■ **Task item**:
Please give back each line of the listing, unchanged in every word.

╔══
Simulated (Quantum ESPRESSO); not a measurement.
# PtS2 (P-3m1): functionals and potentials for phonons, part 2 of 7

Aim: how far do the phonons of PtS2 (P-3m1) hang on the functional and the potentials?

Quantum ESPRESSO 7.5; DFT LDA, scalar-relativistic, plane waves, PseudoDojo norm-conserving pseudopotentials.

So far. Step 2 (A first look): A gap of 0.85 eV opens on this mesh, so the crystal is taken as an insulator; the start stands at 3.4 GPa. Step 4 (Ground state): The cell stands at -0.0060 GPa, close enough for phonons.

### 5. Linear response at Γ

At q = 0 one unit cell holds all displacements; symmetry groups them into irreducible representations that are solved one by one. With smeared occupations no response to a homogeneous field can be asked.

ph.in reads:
╚══

■ **Solution**:
Simulated (Quantum ESPRESSO); not a measurement.
# PtS2 (P-3m1): functionals and potentials for phonons, part 2 of 7

Aim: how far do the phonons of PtS2 (P-3m1) hang on the functional and the potentials?

Quantum ESPRESSO 7.5; DFT LDA, scalar-relativistic, plane waves, PseudoDojo norm-conserving pseudopotentials.

So far. Step 2 (A first look): A gap of 0.85 eV opens on this mesh, so the crystal is taken as an insulator; the start stands at 3.4 GPa. Step 4 (Ground state): The cell stands at -0.0060 GPa, close enough for phonons.

### 5. Linear response at Γ

At q = 0 one unit cell holds all displacements; symmetry groups them into irreducible representations that are solved one by one. With smeared occupations no response to a homogeneous field can be asked.

ph.in reads:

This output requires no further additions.